-- Required action --
Below are entries; print them exactly from the first line through the one containing "OSZICAR of a".

Source information: Begin
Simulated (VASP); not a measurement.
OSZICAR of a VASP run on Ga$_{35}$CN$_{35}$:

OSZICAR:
Source information: End

-- Result --
Simulated (VASP); not a measurement.
OSZICAR of a VASP run on Ga$_{35}$CN$_{35}$:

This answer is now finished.